┄┄┄┄┄┄

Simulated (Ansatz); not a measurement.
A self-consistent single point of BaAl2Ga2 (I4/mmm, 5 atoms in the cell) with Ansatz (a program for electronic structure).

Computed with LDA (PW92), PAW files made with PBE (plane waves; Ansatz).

┄┄┄┄┄┄

Each record must be repeated exactly as it appears above.

Simulated (Ansatz); not a measurement.
A self-consistent single point of BaAl2Ga2 (I4/mmm, 5 atoms in the cell) with Ansatz (a program for electronic structure).

Computed with LDA (PW92), PAW files made with PBE (plane waves; Ansatz).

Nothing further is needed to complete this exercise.